RECORD EXTRACTS -
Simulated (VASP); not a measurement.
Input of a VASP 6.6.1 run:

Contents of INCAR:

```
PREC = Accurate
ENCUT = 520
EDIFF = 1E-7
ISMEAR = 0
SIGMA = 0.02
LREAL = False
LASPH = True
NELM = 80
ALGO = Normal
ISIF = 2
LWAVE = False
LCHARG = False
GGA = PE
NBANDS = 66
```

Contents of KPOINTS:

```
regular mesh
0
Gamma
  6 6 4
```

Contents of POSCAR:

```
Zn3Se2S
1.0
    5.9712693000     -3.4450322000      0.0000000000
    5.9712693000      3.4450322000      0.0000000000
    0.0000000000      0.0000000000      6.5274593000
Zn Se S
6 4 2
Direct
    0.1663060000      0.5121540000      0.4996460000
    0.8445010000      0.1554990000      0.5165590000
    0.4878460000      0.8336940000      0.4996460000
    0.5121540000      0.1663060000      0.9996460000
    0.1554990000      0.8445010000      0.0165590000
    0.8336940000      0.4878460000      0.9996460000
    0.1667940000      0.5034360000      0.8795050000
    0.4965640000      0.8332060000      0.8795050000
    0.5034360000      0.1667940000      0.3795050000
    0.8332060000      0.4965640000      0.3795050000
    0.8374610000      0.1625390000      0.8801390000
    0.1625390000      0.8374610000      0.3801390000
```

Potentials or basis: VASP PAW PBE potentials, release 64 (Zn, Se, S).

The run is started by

WORK ORDER -
Copy nothing beyond the line containing "Potentials or basis: VASP". Transcribe exactly from the first line of the entries down to that line, inclusive.

TASK RESULT -
Simulated (VASP); not a measurement.
Input of a VASP 6.6.1 run:

Contents of INCAR:

```
PREC = Accurate
ENCUT = 520
EDIFF = 1E-7
ISMEAR = 0
SIGMA = 0.02
LREAL = False
LASPH = True
NELM = 80
ALGO = Normal
ISIF = 2
LWAVE = False
LCHARG = False
GGA = PE
NBANDS = 66
```

Contents of KPOINTS:

```
regular mesh
0
Gamma
  6 6 4
```

Contents of POSCAR:

```
Zn3Se2S
1.0
    5.9712693000     -3.4450322000      0.0000000000
    5.9712693000      3.4450322000      0.0000000000
    0.0000000000      0.0000000000      6.5274593000
Zn Se S
6 4 2
Direct
    0.1663060000      0.5121540000      0.4996460000
    0.8445010000      0.1554990000      0.5165590000
    0.4878460000      0.8336940000      0.4996460000
    0.5121540000      0.1663060000      0.9996460000
    0.1554990000      0.8445010000      0.0165590000
    0.8336940000      0.4878460000      0.9996460000
    0.1667940000      0.5034360000      0.8795050000
    0.4965640000      0.8332060000      0.8795050000
    0.5034360000      0.1667940000      0.3795050000
    0.8332060000      0.4965640000      0.3795050000
    0.8374610000      0.1625390000      0.8801390000
    0.1625390000      0.8374610000      0.3801390000
```

Potentials or basis: VASP PAW PBE potentials, release 64 (Zn, Se, S).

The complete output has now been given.